## Work request
Please write out exactly the lines of the data below from the line holding "The second cell" through the line holding "The count of", and leave out the rest.

= Beginning of Section =
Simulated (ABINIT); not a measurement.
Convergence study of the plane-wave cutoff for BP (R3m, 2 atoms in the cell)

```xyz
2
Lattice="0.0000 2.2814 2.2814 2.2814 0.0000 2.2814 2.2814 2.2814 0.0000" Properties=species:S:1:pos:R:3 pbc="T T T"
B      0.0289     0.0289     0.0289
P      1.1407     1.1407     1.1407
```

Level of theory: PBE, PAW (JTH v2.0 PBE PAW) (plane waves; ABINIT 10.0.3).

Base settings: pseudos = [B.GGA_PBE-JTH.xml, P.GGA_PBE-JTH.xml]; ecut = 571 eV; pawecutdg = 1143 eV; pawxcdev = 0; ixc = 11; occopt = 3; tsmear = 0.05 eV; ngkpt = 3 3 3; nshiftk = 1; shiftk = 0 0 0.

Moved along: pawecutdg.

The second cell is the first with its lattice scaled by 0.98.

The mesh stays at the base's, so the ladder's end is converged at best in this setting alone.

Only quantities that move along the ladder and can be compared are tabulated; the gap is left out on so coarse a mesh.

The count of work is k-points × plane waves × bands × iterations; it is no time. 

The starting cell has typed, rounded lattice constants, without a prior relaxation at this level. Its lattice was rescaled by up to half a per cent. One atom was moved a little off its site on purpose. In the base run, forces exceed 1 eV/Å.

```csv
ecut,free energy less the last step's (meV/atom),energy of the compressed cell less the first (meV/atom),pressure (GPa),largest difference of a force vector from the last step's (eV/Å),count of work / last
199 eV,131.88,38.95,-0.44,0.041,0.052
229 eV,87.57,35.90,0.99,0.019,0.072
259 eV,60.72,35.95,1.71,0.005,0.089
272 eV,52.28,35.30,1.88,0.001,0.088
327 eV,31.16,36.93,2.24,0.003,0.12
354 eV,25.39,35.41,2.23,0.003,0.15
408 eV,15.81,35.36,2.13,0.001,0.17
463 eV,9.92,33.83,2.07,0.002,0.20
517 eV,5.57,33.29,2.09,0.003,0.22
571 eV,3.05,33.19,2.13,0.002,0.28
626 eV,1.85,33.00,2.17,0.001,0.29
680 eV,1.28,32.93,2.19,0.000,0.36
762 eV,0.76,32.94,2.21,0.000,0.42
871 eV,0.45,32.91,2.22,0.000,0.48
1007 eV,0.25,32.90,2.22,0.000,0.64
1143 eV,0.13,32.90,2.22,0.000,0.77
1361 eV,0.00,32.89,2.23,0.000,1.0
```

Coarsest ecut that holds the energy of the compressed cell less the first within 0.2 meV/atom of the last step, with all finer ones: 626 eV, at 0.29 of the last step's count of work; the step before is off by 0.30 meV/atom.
= End of Section =

## Answer box
The second cell is the first with its lattice scaled by 0.98.

The mesh stays at the base's, so the ladder's end is converged at best in this setting alone.

Only quantities that move along the ladder and can be compared are tabulated; the gap is left out on so coarse a mesh.

The count of work is k-points × plane waves × bands × iterations; it is no time. 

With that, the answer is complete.